Provided records section start

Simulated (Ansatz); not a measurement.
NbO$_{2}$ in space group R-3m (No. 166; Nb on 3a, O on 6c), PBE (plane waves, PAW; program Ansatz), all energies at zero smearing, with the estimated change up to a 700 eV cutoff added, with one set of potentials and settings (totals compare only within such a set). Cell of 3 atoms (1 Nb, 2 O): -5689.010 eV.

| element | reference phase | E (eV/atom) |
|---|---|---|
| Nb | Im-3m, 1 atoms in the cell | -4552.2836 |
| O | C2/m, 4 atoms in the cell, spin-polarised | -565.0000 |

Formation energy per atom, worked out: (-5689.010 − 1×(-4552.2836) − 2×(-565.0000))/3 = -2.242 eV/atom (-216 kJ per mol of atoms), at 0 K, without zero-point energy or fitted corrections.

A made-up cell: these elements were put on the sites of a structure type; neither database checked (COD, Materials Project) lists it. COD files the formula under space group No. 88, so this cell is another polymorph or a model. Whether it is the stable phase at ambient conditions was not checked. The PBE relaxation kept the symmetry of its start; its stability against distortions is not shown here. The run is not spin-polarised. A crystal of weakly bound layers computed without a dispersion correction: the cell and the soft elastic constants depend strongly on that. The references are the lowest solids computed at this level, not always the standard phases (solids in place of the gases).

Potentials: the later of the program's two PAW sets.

Provided records section end

:: Action item ::
Each line from the top of the entries above through the line containing "Formation energy per" must be transcribed exactly, and no other line may appear.

:: Task solution ::
Simulated (Ansatz); not a measurement.
NbO$_{2}$ in space group R-3m (No. 166; Nb on 3a, O on 6c), PBE (plane waves, PAW; program Ansatz), all energies at zero smearing, with the estimated change up to a 700 eV cutoff added, with one set of potentials and settings (totals compare only within such a set). Cell of 3 atoms (1 Nb, 2 O): -5689.010 eV.

| element | reference phase | E (eV/atom) |
|---|---|---|
| Nb | Im-3m, 1 atoms in the cell | -4552.2836 |
| O | C2/m, 4 atoms in the cell, spin-polarised | -565.0000 |

Formation energy per atom, worked out: (-5689.010 − 1×(-4552.2836) − 2×(-565.0000))/3 = -2.242 eV/atom (-216 kJ per mol of atoms), at 0 K, without zero-point energy or fitted corrections.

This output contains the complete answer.